● Requirement
Below are the records; output them exactly from the first line through the line with "Model calculation of", stopping there.

== Segment start ==

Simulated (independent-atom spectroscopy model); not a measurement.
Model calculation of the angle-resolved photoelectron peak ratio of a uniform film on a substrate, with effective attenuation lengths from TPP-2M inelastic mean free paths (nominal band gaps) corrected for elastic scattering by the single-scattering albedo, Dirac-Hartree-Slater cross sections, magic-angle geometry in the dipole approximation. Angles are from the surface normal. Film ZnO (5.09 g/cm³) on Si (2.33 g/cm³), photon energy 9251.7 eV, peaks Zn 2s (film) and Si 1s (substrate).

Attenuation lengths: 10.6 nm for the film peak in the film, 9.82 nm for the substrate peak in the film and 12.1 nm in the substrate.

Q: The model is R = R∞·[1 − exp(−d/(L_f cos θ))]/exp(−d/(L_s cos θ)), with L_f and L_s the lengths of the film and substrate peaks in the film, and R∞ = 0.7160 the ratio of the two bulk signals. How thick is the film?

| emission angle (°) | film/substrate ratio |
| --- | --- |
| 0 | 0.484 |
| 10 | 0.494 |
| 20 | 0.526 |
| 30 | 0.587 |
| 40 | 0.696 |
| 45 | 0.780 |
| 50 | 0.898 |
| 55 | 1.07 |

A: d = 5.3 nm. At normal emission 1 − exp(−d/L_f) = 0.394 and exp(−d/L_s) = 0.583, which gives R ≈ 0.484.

== Segment end ==

● Exercise response
Simulated (independent-atom spectroscopy model); not a measurement.
Model calculation of the angle-resolved photoelectron peak ratio of a uniform film on a substrate, with effective attenuation lengths from TPP-2M inelastic mean free paths (nominal band gaps) corrected for elastic scattering by the single-scattering albedo, Dirac-Hartree-Slater cross sections, magic-angle geometry in the dipole approximation. Angles are from the surface normal. Film ZnO (5.09 g/cm³) on Si (2.33 g/cm³), photon energy 9251.7 eV, peaks Zn 2s (film) and Si 1s (substrate).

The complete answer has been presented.